* Material shown:
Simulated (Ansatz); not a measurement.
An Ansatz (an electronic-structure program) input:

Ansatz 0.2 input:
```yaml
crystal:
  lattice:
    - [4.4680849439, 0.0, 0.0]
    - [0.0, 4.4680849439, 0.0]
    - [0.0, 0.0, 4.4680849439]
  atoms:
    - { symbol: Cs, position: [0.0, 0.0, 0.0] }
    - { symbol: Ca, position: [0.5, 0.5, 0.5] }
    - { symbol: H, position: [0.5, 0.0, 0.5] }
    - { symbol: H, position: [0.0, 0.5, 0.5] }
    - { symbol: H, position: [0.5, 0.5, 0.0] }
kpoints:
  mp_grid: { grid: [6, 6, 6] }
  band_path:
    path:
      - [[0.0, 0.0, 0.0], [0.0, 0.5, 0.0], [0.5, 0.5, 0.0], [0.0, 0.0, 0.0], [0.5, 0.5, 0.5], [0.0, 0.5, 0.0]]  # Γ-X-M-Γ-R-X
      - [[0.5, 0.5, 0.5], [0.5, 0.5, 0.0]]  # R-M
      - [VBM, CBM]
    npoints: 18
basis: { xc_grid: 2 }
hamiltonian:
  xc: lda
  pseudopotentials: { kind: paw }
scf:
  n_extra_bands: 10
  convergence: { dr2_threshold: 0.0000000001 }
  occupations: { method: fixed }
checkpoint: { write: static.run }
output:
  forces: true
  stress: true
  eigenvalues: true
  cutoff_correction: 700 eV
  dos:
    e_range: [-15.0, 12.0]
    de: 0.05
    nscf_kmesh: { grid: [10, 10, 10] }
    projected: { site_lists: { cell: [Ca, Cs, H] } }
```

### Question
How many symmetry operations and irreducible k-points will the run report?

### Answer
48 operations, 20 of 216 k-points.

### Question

* Work instruction: Once you have read the entries above, copy them out exactly as they were given.

* Your response:
Simulated (Ansatz); not a measurement.
An Ansatz (an electronic-structure program) input:

Ansatz 0.2 input:
```yaml
crystal:
  lattice:
    - [4.4680849439, 0.0, 0.0]
    - [0.0, 4.4680849439, 0.0]
    - [0.0, 0.0, 4.4680849439]
  atoms:
    - { symbol: Cs, position: [0.0, 0.0, 0.0] }
    - { symbol: Ca, position: [0.5, 0.5, 0.5] }
    - { symbol: H, position: [0.5, 0.0, 0.5] }
    - { symbol: H, position: [0.0, 0.5, 0.5] }
    - { symbol: H, position: [0.5, 0.5, 0.0] }
kpoints:
  mp_grid: { grid: [6, 6, 6] }
  band_path:
    path:
      - [[0.0, 0.0, 0.0], [0.0, 0.5, 0.0], [0.5, 0.5, 0.0], [0.0, 0.0, 0.0], [0.5, 0.5, 0.5], [0.0, 0.5, 0.0]]  # Γ-X-M-Γ-R-X
      - [[0.5, 0.5, 0.5], [0.5, 0.5, 0.0]]  # R-M
      - [VBM, CBM]
    npoints: 18
basis: { xc_grid: 2 }
hamiltonian:
  xc: lda
  pseudopotentials: { kind: paw }
scf:
  n_extra_bands: 10
  convergence: { dr2_threshold: 0.0000000001 }
  occupations: { method: fixed }
checkpoint: { write: static.run }
output:
  forces: true
  stress: true
  eigenvalues: true
  cutoff_correction: 700 eV
  dos:
    e_range: [-15.0, 12.0]
    de: 0.05
    nscf_kmesh: { grid: [10, 10, 10] }
    projected: { site_lists: { cell: [Ca, Cs, H] } }
```

### Question
How many symmetry operations and irreducible k-points will the run report?

### Answer
48 operations, 20 of 216 k-points.

### Question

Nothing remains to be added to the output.